● ASSIGNMENT
Please print the whole listing again, exactly as shown.

------------------------------------------------------------
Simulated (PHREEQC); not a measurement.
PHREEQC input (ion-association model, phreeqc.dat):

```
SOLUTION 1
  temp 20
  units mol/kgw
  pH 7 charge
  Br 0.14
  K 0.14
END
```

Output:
------------------------------------------------------------

● ANSWER BOX
Simulated (PHREEQC); not a measurement.
PHREEQC input (ion-association model, phreeqc.dat):

```
SOLUTION 1
  temp 20
  units mol/kgw
  pH 7 charge
  Br 0.14
  K 0.14
END
```

Output:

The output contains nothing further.